>>>

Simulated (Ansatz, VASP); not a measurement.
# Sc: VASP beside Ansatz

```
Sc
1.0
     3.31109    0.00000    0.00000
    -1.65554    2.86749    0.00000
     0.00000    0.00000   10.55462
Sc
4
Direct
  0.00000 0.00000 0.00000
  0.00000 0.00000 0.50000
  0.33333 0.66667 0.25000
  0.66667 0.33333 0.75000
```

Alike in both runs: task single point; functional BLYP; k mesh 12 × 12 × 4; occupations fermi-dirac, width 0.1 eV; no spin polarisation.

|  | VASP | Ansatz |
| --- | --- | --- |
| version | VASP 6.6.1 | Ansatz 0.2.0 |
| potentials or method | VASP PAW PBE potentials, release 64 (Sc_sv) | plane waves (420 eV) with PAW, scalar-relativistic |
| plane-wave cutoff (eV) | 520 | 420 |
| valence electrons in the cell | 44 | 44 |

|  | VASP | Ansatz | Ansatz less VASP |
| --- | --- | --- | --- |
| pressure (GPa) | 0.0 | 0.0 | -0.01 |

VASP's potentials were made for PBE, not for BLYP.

<<<

# Brief
The lines from the start of the entries above through the line containing "0.0 | -0.01 |" are the ones to return, please; copy them exactly and include both ends.

# Task response
Simulated (Ansatz, VASP); not a measurement.
# Sc: VASP beside Ansatz

```
Sc
1.0
     3.31109    0.00000    0.00000
    -1.65554    2.86749    0.00000
     0.00000    0.00000   10.55462
Sc
4
Direct
  0.00000 0.00000 0.00000
  0.00000 0.00000 0.50000
  0.33333 0.66667 0.25000
  0.66667 0.33333 0.75000
```

Alike in both runs: task single point; functional BLYP; k mesh 12 × 12 × 4; occupations fermi-dirac, width 0.1 eV; no spin polarisation.

|  | VASP | Ansatz |
| --- | --- | --- |
| version | VASP 6.6.1 | Ansatz 0.2.0 |
| potentials or method | VASP PAW PBE potentials, release 64 (Sc_sv) | plane waves (420 eV) with PAW, scalar-relativistic |
| plane-wave cutoff (eV) | 520 | 420 |
| valence electrons in the cell | 44 | 44 |

|  | VASP | Ansatz | Ansatz less VASP |
| --- | --- | --- | --- |
| pressure (GPa) | 0.0 | 0.0 | -0.01 |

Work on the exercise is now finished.